» **Provided records**:
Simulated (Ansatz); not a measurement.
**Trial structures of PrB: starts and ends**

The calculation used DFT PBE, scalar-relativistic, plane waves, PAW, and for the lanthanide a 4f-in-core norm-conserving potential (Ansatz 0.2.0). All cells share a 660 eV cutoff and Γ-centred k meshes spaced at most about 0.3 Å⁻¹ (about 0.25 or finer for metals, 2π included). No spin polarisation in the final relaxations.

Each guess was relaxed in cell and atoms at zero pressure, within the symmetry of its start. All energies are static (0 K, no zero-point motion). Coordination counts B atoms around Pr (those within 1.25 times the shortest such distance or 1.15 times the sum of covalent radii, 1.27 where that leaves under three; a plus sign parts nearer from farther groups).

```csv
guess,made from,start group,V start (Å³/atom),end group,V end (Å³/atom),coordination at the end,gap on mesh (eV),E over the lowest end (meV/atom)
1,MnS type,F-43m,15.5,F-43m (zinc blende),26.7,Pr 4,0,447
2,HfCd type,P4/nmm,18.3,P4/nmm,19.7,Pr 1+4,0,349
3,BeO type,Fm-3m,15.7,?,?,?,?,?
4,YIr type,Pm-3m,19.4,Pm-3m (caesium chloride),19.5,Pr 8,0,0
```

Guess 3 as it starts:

» **Brief**: Reproduce exactly, and with no other material, the lines between those holding "starts and ends**" and "The calculation used", inclusive.

» **Result**:
**Trial structures of PrB: starts and ends**

The calculation used DFT PBE, scalar-relativistic, plane waves, PAW, and for the lanthanide a 4f-in-core norm-conserving potential (Ansatz 0.2.0). All cells share a 660 eV cutoff and Γ-centred k meshes spaced at most about 0.3 Å⁻¹ (about 0.25 or finer for metals, 2π included). No spin polarisation in the final relaxations.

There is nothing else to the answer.